WORK ORDER: Nothing past the line containing "less VASP |" belongs in the output. Copy exactly every line of the data below from the first up to and including it.

------------------------------------------------------------

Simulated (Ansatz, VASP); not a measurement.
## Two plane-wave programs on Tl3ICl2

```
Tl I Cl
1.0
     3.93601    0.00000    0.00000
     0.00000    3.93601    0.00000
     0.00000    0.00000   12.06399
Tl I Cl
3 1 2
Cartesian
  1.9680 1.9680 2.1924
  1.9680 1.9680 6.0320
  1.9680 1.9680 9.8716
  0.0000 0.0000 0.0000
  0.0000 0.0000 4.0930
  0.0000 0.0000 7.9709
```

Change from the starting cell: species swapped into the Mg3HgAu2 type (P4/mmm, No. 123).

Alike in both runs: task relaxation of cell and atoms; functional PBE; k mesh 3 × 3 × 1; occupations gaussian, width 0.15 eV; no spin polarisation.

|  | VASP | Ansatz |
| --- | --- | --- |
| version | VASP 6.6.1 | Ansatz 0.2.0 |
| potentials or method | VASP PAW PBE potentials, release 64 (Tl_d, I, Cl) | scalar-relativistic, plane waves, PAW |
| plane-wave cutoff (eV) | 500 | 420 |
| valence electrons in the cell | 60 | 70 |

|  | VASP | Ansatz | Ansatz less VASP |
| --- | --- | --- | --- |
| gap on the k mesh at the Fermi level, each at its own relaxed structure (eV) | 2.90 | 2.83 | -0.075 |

------------------------------------------------------------

ANSWER BOX:
Simulated (Ansatz, VASP); not a measurement.
## Two plane-wave programs on Tl3ICl2

```
Tl I Cl
1.0
     3.93601    0.00000    0.00000
     0.00000    3.93601    0.00000
     0.00000    0.00000   12.06399
Tl I Cl
3 1 2
Cartesian
  1.9680 1.9680 2.1924
  1.9680 1.9680 6.0320
  1.9680 1.9680 9.8716
  0.0000 0.0000 0.0000
  0.0000 0.0000 4.0930
  0.0000 0.0000 7.9709
```

Change from the starting cell: species swapped into the Mg3HgAu2 type (P4/mmm, No. 123).

Alike in both runs: task relaxation of cell and atoms; functional PBE; k mesh 3 × 3 × 1; occupations gaussian, width 0.15 eV; no spin polarisation.

|  | VASP | Ansatz |
| --- | --- | --- |
| version | VASP 6.6.1 | Ansatz 0.2.0 |
| potentials or method | VASP PAW PBE potentials, release 64 (Tl_d, I, Cl) | scalar-relativistic, plane waves, PAW |
| plane-wave cutoff (eV) | 500 | 420 |
| valence electrons in the cell | 60 | 70 |

|  | VASP | Ansatz | Ansatz less VASP |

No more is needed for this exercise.